* * * *

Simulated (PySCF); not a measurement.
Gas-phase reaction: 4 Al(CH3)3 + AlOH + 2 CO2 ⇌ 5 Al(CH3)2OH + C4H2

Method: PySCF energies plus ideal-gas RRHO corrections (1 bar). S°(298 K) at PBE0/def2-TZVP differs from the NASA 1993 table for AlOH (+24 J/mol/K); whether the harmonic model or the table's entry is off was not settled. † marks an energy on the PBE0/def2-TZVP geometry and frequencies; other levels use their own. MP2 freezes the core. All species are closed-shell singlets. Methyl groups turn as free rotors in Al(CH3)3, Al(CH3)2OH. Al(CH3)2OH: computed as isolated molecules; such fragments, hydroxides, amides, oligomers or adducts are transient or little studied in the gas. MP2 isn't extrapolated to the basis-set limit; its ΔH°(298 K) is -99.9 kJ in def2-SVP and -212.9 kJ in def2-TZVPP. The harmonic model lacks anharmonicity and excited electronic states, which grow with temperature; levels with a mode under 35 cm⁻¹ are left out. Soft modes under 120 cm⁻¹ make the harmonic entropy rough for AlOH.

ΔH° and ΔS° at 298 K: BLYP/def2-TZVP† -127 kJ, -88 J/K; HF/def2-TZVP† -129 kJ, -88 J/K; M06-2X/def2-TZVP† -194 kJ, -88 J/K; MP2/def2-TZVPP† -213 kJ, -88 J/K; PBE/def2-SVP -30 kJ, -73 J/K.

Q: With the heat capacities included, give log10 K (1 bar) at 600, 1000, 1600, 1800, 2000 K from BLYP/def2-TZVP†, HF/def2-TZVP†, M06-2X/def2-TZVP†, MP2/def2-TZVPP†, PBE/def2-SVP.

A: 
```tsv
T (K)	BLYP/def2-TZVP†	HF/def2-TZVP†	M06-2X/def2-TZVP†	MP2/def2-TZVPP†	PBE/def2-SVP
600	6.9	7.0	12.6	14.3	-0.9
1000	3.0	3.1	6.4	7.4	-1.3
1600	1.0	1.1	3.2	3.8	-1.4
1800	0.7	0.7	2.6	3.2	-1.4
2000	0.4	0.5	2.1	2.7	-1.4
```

* * * *

== WORK REQUEST ==
What you return must be an exact retyping of the lines above starting at the line with "Gas-phase reaction: 4" and ending at the line with "ΔH° and ΔS°", and nothing besides.

== EXERCISE OUTPUT ==
Gas-phase reaction: 4 Al(CH3)3 + AlOH + 2 CO2 ⇌ 5 Al(CH3)2OH + C4H2

Method: PySCF energies plus ideal-gas RRHO corrections (1 bar). S°(298 K) at PBE0/def2-TZVP differs from the NASA 1993 table for AlOH (+24 J/mol/K); whether the harmonic model or the table's entry is off was not settled. † marks an energy on the PBE0/def2-TZVP geometry and frequencies; other levels use their own. MP2 freezes the core. All species are closed-shell singlets. Methyl groups turn as free rotors in Al(CH3)3, Al(CH3)2OH. Al(CH3)2OH: computed as isolated molecules; such fragments, hydroxides, amides, oligomers or adducts are transient or little studied in the gas. MP2 isn't extrapolated to the basis-set limit; its ΔH°(298 K) is -99.9 kJ in def2-SVP and -212.9 kJ in def2-TZVPP. The harmonic model lacks anharmonicity and excited electronic states, which grow with temperature; levels with a mode under 35 cm⁻¹ are left out. Soft modes under 120 cm⁻¹ make the harmonic entropy rough for AlOH.

ΔH° and ΔS° at 298 K: BLYP/def2-TZVP† -127 kJ, -88 J/K; HF/def2-TZVP† -129 kJ, -88 J/K; M06-2X/def2-TZVP† -194 kJ, -88 J/K; MP2/def2-TZVPP† -213 kJ, -88 J/K; PBE/def2-SVP -30 kJ, -73 J/K.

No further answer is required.